• Work order:
Each of the lines below must be retyped character for character.

• Excerpted data:
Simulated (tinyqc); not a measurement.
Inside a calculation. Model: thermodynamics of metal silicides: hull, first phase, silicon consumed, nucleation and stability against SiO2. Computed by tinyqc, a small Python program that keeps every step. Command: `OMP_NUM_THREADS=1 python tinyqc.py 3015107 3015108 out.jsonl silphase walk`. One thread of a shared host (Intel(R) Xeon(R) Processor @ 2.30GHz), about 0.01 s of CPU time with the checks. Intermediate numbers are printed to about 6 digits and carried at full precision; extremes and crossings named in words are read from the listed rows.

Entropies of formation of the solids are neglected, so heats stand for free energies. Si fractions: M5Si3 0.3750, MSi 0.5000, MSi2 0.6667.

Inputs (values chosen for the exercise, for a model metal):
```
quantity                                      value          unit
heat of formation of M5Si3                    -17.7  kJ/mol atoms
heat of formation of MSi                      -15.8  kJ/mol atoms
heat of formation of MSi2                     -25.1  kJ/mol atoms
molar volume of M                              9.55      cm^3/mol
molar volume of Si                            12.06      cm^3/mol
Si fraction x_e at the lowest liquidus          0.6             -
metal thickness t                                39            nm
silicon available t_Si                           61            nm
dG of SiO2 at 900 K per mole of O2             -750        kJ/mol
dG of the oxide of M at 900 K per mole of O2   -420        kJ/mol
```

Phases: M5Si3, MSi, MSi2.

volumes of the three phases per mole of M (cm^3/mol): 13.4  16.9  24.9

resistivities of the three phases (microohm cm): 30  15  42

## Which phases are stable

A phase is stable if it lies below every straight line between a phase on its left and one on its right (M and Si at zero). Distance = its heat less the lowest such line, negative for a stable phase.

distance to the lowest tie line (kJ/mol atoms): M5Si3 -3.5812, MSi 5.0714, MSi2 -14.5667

• Reply:
Simulated (tinyqc); not a measurement.
Inside a calculation. Model: thermodynamics of metal silicides: hull, first phase, silicon consumed, nucleation and stability against SiO2. Computed by tinyqc, a small Python program that keeps every step. Command: `OMP_NUM_THREADS=1 python tinyqc.py 3015107 3015108 out.jsonl silphase walk`. One thread of a shared host (Intel(R) Xeon(R) Processor @ 2.30GHz), about 0.01 s of CPU time with the checks. Intermediate numbers are printed to about 6 digits and carried at full precision; extremes and crossings named in words are read from the listed rows.

Entropies of formation of the solids are neglected, so heats stand for free energies. Si fractions: M5Si3 0.3750, MSi 0.5000, MSi2 0.6667.

Inputs (values chosen for the exercise, for a model metal):
```
quantity                                      value          unit
heat of formation of M5Si3                    -17.7  kJ/mol atoms
heat of formation of MSi                      -15.8  kJ/mol atoms
heat of formation of MSi2                     -25.1  kJ/mol atoms
molar volume of M                              9.55      cm^3/mol
molar volume of Si                            12.06      cm^3/mol
Si fraction x_e at the lowest liquidus          0.6             -
metal thickness t                                39            nm
silicon available t_Si                           61            nm
dG of SiO2 at 900 K per mole of O2             -750        kJ/mol
dG of the oxide of M at 900 K per mole of O2   -420        kJ/mol
```

Phases: M5Si3, MSi, MSi2.

volumes of the three phases per mole of M (cm^3/mol): 13.4  16.9  24.9

resistivities of the three phases (microohm cm): 30  15  42

## Which phases are stable

A phase is stable if it lies below every straight line between a phase on its left and one on its right (M and Si at zero). Distance = its heat less the lowest such line, negative for a stable phase.

distance to the lowest tie line (kJ/mol atoms): M5Si3 -3.5812, MSi 5.0714, MSi2 -14.5667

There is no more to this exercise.